ACTION ITEM: Restate word for word the lines that begin the listing and end with the line holding "1 | B2g | 0 |".

[Start of section]

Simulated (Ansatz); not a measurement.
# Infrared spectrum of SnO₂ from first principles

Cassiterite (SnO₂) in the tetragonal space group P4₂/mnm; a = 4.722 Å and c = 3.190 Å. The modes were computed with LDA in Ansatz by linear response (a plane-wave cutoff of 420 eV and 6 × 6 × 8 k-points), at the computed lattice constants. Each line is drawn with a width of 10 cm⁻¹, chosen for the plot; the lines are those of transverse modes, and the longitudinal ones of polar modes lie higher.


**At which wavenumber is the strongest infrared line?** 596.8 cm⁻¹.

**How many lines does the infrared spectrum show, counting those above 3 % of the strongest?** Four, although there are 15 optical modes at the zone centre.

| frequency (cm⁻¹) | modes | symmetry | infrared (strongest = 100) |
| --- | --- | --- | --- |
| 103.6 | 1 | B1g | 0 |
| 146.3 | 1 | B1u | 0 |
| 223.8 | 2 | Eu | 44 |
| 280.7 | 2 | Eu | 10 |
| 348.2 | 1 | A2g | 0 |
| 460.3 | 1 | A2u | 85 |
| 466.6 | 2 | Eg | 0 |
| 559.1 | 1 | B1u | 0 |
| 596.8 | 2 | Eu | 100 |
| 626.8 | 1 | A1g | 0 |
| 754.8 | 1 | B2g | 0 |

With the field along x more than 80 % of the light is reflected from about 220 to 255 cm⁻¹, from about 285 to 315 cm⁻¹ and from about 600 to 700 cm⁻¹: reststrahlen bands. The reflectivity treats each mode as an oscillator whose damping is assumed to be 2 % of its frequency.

[End of section]

TASK OUTPUT:
Simulated (Ansatz); not a measurement.
# Infrared spectrum of SnO₂ from first principles

Cassiterite (SnO₂) in the tetragonal space group P4₂/mnm; a = 4.722 Å and c = 3.190 Å. The modes were computed with LDA in Ansatz by linear response (a plane-wave cutoff of 420 eV and 6 × 6 × 8 k-points), at the computed lattice constants. Each line is drawn with a width of 10 cm⁻¹, chosen for the plot; the lines are those of transverse modes, and the longitudinal ones of polar modes lie higher.


**At which wavenumber is the strongest infrared line?** 596.8 cm⁻¹.

**How many lines does the infrared spectrum show, counting those above 3 % of the strongest?** Four, although there are 15 optical modes at the zone centre.

| frequency (cm⁻¹) | modes | symmetry | infrared (strongest = 100) |
| --- | --- | --- | --- |
| 103.6 | 1 | B1g | 0 |
| 146.3 | 1 | B1u | 0 |
| 223.8 | 2 | Eu | 44 |
| 280.7 | 2 | Eu | 10 |
| 348.2 | 1 | A2g | 0 |
| 460.3 | 1 | A2u | 85 |
| 466.6 | 2 | Eg | 0 |
| 559.1 | 1 | B1u | 0 |
| 596.8 | 2 | Eu | 100 |
| 626.8 | 1 | A1g | 0 |
| 754.8 | 1 | B2g | 0 |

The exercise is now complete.